PROVIDED DATA:
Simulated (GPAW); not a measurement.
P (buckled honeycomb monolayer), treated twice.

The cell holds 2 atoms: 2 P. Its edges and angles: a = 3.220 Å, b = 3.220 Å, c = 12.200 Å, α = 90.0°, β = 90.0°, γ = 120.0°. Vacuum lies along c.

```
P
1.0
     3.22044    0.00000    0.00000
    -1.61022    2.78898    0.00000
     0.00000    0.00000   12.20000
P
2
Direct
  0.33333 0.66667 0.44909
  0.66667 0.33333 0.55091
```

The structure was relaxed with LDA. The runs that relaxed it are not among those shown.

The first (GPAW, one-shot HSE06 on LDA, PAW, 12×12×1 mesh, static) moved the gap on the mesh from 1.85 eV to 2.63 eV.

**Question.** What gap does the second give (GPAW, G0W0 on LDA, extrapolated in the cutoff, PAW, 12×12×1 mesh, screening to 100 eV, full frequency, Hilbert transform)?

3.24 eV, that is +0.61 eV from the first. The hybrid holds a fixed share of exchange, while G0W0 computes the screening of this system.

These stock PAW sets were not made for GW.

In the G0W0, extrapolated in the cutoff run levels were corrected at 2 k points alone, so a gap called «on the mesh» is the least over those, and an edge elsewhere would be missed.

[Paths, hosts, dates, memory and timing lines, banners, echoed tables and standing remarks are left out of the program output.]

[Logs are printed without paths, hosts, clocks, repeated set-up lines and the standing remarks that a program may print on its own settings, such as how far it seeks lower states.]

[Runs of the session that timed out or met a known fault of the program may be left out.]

BRIEF: Output the listing exactly, from first line to last.

EXPECTED ANSWER:
Simulated (GPAW); not a measurement.
P (buckled honeycomb monolayer), treated twice.

The cell holds 2 atoms: 2 P. Its edges and angles: a = 3.220 Å, b = 3.220 Å, c = 12.200 Å, α = 90.0°, β = 90.0°, γ = 120.0°. Vacuum lies along c.

```
P
1.0
     3.22044    0.00000    0.00000
    -1.61022    2.78898    0.00000
     0.00000    0.00000   12.20000
P
2
Direct
  0.33333 0.66667 0.44909
  0.66667 0.33333 0.55091
```

The structure was relaxed with LDA. The runs that relaxed it are not among those shown.

The first (GPAW, one-shot HSE06 on LDA, PAW, 12×12×1 mesh, static) moved the gap on the mesh from 1.85 eV to 2.63 eV.

**Question.** What gap does the second give (GPAW, G0W0 on LDA, extrapolated in the cutoff, PAW, 12×12×1 mesh, screening to 100 eV, full frequency, Hilbert transform)?

3.24 eV, that is +0.61 eV from the first. The hybrid holds a fixed share of exchange, while G0W0 computes the screening of this system.

These stock PAW sets were not made for GW.

In the G0W0, extrapolated in the cutoff run levels were corrected at 2 k points alone, so a gap called «on the mesh» is the least over those, and an edge elsewhere would be missed.

[Paths, hosts, dates, memory and timing lines, banners, echoed tables and standing remarks are left out of the program output.]

[Logs are printed without paths, hosts, clocks, repeated set-up lines and the standing remarks that a program may print on its own settings, such as how far it seeks lower states.]

[Runs of the session that timed out or met a known fault of the program may be left out.]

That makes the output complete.